*-*-*

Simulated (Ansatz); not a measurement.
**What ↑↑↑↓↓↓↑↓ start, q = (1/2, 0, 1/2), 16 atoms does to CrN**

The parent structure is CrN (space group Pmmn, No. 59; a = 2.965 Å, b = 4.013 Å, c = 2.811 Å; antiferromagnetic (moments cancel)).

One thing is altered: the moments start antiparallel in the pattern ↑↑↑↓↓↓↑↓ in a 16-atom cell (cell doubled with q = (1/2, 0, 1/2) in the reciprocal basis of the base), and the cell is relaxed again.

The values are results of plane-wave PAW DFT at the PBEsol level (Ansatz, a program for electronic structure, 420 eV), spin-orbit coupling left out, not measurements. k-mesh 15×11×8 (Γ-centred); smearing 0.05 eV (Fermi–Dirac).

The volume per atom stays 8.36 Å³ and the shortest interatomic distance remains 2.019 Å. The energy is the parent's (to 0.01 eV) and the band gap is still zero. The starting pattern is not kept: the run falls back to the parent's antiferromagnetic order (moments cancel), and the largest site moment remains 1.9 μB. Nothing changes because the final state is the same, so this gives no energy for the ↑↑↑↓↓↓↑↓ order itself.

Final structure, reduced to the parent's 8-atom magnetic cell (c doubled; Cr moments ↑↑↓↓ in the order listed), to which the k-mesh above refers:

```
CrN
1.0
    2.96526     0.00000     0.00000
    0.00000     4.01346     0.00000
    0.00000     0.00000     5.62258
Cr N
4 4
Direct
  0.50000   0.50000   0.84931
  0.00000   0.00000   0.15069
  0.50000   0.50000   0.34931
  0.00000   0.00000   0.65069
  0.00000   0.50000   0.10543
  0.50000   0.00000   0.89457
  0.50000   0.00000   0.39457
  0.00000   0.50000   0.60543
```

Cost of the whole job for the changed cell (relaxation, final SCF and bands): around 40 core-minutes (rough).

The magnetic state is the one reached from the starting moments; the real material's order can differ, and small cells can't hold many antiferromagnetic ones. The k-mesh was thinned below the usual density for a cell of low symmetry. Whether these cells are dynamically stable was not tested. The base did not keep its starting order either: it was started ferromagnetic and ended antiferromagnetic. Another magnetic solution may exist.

*-*-*

### Assignment
All that belongs in the answer is an exact copy of the lines from the start of the records above through the line with "The values are".

### Written response
Simulated (Ansatz); not a measurement.
**What ↑↑↑↓↓↓↑↓ start, q = (1/2, 0, 1/2), 16 atoms does to CrN**

The parent structure is CrN (space group Pmmn, No. 59; a = 2.965 Å, b = 4.013 Å, c = 2.811 Å; antiferromagnetic (moments cancel)).

One thing is altered: the moments start antiparallel in the pattern ↑↑↑↓↓↓↑↓ in a 16-atom cell (cell doubled with q = (1/2, 0, 1/2) in the reciprocal basis of the base), and the cell is relaxed again.

The values are results of plane-wave PAW DFT at the PBEsol level (Ansatz, a program for electronic structure, 420 eV), spin-orbit coupling left out, not measurements. k-mesh 15×11×8 (Γ-centred); smearing 0.05 eV (Fermi–Dirac).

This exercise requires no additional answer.